### Data supplied
┌──

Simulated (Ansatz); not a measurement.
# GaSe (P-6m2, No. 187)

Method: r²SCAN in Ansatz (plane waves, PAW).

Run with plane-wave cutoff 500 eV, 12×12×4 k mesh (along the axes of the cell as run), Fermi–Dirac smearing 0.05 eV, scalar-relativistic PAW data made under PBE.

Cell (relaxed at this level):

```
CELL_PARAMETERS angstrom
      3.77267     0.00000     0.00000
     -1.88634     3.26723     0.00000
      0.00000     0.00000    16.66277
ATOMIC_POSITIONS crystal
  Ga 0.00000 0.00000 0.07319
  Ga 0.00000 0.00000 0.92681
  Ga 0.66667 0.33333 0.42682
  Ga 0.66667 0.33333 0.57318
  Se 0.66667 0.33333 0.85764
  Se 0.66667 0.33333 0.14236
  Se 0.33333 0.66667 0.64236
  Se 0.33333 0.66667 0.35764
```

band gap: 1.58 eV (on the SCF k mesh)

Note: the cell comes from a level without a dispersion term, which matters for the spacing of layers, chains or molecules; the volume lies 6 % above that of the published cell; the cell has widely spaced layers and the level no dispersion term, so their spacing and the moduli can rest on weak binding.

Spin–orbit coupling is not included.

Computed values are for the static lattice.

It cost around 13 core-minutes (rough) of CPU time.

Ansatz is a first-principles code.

└──

### Assignment
Return, exactly, the lines from the first line of the records above to the line containing "band gap: 1.58 eV (on the SCF k mesh)", both included.

### Problem solution
Simulated (Ansatz); not a measurement.
# GaSe (P-6m2, No. 187)

Method: r²SCAN in Ansatz (plane waves, PAW).

Run with plane-wave cutoff 500 eV, 12×12×4 k mesh (along the axes of the cell as run), Fermi–Dirac smearing 0.05 eV, scalar-relativistic PAW data made under PBE.

Cell (relaxed at this level):

```
CELL_PARAMETERS angstrom
      3.77267     0.00000     0.00000
     -1.88634     3.26723     0.00000
      0.00000     0.00000    16.66277
ATOMIC_POSITIONS crystal
  Ga 0.00000 0.00000 0.07319
  Ga 0.00000 0.00000 0.92681
  Ga 0.66667 0.33333 0.42682
  Ga 0.66667 0.33333 0.57318
  Se 0.66667 0.33333 0.85764
  Se 0.66667 0.33333 0.14236
  Se 0.33333 0.66667 0.64236
  Se 0.33333 0.66667 0.35764
```

band gap: 1.58 eV (on the SCF k mesh)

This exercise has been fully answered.